(TASK ITEM):
Each line from the opening of the listing below through the line that contains "Computed with DFT" is to be output exactly as written.

---------------
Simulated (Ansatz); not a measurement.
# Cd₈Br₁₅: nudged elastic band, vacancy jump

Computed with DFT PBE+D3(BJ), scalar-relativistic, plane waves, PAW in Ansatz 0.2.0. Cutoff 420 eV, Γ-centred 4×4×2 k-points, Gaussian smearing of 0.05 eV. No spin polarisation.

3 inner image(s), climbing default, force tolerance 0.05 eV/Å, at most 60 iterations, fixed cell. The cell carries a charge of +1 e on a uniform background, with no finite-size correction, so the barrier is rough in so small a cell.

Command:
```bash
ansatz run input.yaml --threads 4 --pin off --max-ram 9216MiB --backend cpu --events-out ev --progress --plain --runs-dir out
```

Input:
---------------

(YOUR SOLUTION):
Simulated (Ansatz); not a measurement.
# Cd₈Br₁₅: nudged elastic band, vacancy jump

Computed with DFT PBE+D3(BJ), scalar-relativistic, plane waves, PAW in Ansatz 0.2.0. Cutoff 420 eV, Γ-centred 4×4×2 k-points, Gaussian smearing of 0.05 eV. No spin polarisation.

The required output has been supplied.